> Work order
Copy out exactly the lines from the start of the data to the line containing "Calculations: DFT with". Include both.

> Available data
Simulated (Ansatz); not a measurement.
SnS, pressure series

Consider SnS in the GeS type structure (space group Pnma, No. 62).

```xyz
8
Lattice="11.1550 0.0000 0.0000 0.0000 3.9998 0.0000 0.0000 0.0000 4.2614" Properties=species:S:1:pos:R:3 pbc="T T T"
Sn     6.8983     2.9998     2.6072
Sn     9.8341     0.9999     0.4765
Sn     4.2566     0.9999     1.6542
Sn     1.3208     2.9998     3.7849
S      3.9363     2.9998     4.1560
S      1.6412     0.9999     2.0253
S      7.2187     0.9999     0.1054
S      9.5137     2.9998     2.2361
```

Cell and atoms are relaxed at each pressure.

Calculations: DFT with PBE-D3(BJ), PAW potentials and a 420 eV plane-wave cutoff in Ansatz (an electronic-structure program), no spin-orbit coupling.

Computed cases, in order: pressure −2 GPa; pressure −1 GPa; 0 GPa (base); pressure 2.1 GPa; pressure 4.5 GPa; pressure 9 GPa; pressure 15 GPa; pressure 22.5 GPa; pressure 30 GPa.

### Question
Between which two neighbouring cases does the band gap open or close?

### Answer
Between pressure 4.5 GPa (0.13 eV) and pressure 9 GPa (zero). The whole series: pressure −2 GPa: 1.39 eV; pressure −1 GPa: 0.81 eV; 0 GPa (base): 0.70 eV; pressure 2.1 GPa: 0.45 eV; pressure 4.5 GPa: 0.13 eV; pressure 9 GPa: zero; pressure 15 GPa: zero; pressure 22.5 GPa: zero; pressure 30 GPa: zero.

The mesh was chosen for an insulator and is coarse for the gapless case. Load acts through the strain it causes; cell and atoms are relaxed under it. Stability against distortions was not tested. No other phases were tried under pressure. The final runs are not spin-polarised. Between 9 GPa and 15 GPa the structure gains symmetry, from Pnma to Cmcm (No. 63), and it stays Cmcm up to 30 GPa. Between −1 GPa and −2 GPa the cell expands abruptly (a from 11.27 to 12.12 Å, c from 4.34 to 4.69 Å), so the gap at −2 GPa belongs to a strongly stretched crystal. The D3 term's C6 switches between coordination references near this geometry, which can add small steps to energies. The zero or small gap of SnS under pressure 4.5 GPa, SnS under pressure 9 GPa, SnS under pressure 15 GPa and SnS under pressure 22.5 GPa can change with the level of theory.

> Exercise answer
Simulated (Ansatz); not a measurement.
SnS, pressure series

Consider SnS in the GeS type structure (space group Pnma, No. 62).

```xyz
8
Lattice="11.1550 0.0000 0.0000 0.0000 3.9998 0.0000 0.0000 0.0000 4.2614" Properties=species:S:1:pos:R:3 pbc="T T T"
Sn     6.8983     2.9998     2.6072
Sn     9.8341     0.9999     0.4765
Sn     4.2566     0.9999     1.6542
Sn     1.3208     2.9998     3.7849
S      3.9363     2.9998     4.1560
S      1.6412     0.9999     2.0253
S      7.2187     0.9999     0.1054
S      9.5137     2.9998     2.2361
```

Cell and atoms are relaxed at each pressure.

Calculations: DFT with PBE-D3(BJ), PAW potentials and a 420 eV plane-wave cutoff in Ansatz (an electronic-structure program), no spin-orbit coupling.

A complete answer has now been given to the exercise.